=== INFORMATION GIVEN ===
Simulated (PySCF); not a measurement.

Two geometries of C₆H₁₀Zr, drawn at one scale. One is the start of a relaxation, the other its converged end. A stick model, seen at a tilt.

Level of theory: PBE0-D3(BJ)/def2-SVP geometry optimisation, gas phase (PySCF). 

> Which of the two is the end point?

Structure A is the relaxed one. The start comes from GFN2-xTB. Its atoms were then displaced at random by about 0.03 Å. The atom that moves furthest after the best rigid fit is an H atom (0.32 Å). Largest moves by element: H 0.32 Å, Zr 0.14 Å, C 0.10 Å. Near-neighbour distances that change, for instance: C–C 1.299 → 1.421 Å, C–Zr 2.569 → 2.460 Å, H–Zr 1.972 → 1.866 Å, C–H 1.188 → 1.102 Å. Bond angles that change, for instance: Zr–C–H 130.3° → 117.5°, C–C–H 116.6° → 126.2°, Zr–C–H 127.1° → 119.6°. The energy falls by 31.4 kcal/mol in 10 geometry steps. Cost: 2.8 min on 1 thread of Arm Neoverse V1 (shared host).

=== WORK TASK ===
What is needed is every line from the beginning of the data up to and including the line with "the end point?", given again word for word.

=== ANSWER SPACE ===
Simulated (PySCF); not a measurement.

Two geometries of C₆H₁₀Zr, drawn at one scale. One is the start of a relaxation, the other its converged end. A stick model, seen at a tilt.

Level of theory: PBE0-D3(BJ)/def2-SVP geometry optimisation, gas phase (PySCF). 

> Which of the two is the end point?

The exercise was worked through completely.